#### [Action item]
Set down the entries below once more, precisely as they stand.

#### [Recorded information]
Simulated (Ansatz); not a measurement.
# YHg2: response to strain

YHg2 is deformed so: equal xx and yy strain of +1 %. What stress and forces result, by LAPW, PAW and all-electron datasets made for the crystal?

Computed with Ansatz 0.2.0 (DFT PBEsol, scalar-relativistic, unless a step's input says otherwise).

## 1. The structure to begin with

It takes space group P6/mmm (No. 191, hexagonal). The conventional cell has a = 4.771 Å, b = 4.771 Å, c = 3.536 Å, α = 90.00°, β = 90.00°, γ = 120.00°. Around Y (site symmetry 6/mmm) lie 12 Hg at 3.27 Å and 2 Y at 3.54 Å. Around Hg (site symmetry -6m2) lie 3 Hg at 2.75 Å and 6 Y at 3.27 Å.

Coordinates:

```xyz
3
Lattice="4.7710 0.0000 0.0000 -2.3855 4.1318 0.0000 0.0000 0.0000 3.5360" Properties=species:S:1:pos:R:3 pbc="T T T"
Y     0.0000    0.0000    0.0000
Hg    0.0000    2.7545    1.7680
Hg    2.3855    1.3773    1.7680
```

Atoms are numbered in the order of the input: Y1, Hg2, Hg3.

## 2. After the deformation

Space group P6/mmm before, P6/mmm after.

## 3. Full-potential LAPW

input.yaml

#### [Response]
Simulated (Ansatz); not a measurement.
# YHg2: response to strain

YHg2 is deformed so: equal xx and yy strain of +1 %. What stress and forces result, by LAPW, PAW and all-electron datasets made for the crystal?

Computed with Ansatz 0.2.0 (DFT PBEsol, scalar-relativistic, unless a step's input says otherwise).

## 1. The structure to begin with

It takes space group P6/mmm (No. 191, hexagonal). The conventional cell has a = 4.771 Å, b = 4.771 Å, c = 3.536 Å, α = 90.00°, β = 90.00°, γ = 120.00°. Around Y (site symmetry 6/mmm) lie 12 Hg at 3.27 Å and 2 Y at 3.54 Å. Around Hg (site symmetry -6m2) lie 3 Hg at 2.75 Å and 6 Y at 3.27 Å.

Coordinates:

```xyz
3
Lattice="4.7710 0.0000 0.0000 -2.3855 4.1318 0.0000 0.0000 0.0000 3.5360" Properties=species:S:1:pos:R:3 pbc="T T T"
Y     0.0000    0.0000    0.0000
Hg    0.0000    2.7545    1.7680
Hg    2.3855    1.3773    1.7680
```

Atoms are numbered in the order of the input: Y1, Hg2, Hg3.

## 2. After the deformation

Space group P6/mmm before, P6/mmm after.

## 3. Full-potential LAPW

input.yaml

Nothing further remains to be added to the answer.